DATASET:
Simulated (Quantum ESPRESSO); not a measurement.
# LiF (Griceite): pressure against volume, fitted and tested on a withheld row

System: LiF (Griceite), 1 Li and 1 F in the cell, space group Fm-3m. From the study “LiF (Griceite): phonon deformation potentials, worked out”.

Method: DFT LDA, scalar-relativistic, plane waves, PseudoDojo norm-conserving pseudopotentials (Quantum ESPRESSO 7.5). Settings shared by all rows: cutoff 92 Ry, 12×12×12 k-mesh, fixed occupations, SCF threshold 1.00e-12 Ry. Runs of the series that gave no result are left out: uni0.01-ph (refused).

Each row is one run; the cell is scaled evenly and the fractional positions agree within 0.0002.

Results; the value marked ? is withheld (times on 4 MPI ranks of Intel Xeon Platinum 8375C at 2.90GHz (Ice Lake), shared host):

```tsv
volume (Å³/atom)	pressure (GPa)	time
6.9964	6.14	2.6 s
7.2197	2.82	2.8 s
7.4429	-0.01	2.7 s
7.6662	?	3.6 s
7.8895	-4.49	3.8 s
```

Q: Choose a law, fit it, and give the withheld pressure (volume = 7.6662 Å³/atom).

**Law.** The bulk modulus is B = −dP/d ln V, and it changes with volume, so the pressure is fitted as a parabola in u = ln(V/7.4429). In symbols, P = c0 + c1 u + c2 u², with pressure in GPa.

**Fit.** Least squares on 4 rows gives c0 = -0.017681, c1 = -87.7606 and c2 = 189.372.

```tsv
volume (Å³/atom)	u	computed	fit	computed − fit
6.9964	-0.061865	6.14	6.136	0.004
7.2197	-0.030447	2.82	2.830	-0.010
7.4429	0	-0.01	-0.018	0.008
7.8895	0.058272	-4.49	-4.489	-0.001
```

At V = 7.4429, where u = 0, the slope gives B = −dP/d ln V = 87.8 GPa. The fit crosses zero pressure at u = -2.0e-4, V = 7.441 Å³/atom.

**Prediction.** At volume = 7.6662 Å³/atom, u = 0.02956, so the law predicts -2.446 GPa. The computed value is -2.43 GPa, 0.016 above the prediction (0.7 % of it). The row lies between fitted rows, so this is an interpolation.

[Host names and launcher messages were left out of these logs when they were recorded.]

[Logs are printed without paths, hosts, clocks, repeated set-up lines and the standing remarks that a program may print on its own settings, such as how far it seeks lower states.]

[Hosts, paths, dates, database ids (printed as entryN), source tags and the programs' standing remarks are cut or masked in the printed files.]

EXERCISE:
Of the lines above, retype only those from the line containing "Q: Choose a" through the line containing "[Logs are printed", including both, exactly.

EXERCISE RESULT:
Q: Choose a law, fit it, and give the withheld pressure (volume = 7.6662 Å³/atom).

**Law.** The bulk modulus is B = −dP/d ln V, and it changes with volume, so the pressure is fitted as a parabola in u = ln(V/7.4429). In symbols, P = c0 + c1 u + c2 u², with pressure in GPa.

**Fit.** Least squares on 4 rows gives c0 = -0.017681, c1 = -87.7606 and c2 = 189.372.

```tsv
volume (Å³/atom)	u	computed	fit	computed − fit
6.9964	-0.061865	6.14	6.136	0.004
7.2197	-0.030447	2.82	2.830	-0.010
7.4429	0	-0.01	-0.018	0.008
7.8895	0.058272	-4.49	-4.489	-0.001
```

At V = 7.4429, where u = 0, the slope gives B = −dP/d ln V = 87.8 GPa. The fit crosses zero pressure at u = -2.0e-4, V = 7.441 Å³/atom.

**Prediction.** At volume = 7.6662 Å³/atom, u = 0.02956, so the law predicts -2.446 GPa. The computed value is -2.43 GPa, 0.016 above the prediction (0.7 % of it). The row lies between fitted rows, so this is an interpolation.

[Host names and launcher messages were left out of these logs when they were recorded.]

[Logs are printed without paths, hosts, clocks, repeated set-up lines and the standing remarks that a program may print on its own settings, such as how far it seeks lower states.]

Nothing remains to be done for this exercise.